────────
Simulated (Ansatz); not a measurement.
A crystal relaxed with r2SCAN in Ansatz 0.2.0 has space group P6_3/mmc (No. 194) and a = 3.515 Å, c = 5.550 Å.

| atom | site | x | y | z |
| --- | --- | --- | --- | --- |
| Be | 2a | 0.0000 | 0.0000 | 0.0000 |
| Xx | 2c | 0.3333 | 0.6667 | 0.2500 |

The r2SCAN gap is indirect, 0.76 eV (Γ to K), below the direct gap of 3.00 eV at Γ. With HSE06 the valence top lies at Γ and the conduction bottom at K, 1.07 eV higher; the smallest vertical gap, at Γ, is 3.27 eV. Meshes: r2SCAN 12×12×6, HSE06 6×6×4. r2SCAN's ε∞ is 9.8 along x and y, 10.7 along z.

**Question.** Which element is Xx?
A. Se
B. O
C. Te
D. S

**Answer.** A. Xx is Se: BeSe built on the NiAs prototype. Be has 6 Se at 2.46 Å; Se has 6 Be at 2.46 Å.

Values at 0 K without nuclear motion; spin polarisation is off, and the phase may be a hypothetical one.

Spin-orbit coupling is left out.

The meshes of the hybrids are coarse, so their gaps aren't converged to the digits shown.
────────

Brief:
Reproduce word for word the lines of the records above, beginning at the first and ending with the line where "0.0000 | 0.0000 |" appears, and nothing past it.

Exercise answer:
Simulated (Ansatz); not a measurement.
A crystal relaxed with r2SCAN in Ansatz 0.2.0 has space group P6_3/mmc (No. 194) and a = 3.515 Å, c = 5.550 Å.

| atom | site | x | y | z |
| --- | --- | --- | --- | --- |
| Be | 2a | 0.0000 | 0.0000 | 0.0000 |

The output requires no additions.